--- Action item ---
Among the lines below, copy exactly those from the one with "## AlBP2 (invented, CuAu-ordered" through the one with "Ansatz 0.2.0; DFT", counting both ends.

Segment Open

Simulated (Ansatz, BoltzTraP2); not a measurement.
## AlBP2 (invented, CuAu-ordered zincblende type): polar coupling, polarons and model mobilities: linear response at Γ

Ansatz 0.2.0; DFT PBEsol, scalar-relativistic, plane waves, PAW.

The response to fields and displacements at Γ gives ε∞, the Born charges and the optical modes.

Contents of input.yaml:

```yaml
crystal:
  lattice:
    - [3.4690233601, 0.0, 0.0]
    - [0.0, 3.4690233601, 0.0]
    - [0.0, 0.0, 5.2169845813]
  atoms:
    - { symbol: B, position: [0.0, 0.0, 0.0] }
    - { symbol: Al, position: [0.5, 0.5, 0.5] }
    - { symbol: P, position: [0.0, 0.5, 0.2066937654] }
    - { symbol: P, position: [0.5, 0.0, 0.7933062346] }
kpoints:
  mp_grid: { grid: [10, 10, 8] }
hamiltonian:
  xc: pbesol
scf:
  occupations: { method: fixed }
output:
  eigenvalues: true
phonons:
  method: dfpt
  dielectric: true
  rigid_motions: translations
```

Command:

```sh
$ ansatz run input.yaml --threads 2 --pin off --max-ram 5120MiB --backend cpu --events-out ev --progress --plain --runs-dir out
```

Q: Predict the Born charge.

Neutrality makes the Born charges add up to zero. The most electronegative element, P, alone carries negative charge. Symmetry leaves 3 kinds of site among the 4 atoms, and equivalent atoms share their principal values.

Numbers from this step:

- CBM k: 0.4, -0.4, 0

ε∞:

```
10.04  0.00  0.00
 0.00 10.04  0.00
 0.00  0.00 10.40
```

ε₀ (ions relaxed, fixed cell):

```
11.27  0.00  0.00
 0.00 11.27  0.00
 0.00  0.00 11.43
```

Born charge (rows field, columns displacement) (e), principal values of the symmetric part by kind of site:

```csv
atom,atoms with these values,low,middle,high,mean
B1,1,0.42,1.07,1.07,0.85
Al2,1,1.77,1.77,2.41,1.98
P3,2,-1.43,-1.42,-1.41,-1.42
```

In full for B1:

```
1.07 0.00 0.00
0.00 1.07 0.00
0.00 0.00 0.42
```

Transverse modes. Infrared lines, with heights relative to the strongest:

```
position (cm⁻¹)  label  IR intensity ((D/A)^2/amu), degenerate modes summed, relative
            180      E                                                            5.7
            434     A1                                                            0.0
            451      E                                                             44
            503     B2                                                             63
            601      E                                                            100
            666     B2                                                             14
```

Segment Closed

--- Exercise solution ---
## AlBP2 (invented, CuAu-ordered zincblende type): polar coupling, polarons and model mobilities: linear response at Γ

Ansatz 0.2.0; DFT PBEsol, scalar-relativistic, plane waves, PAW.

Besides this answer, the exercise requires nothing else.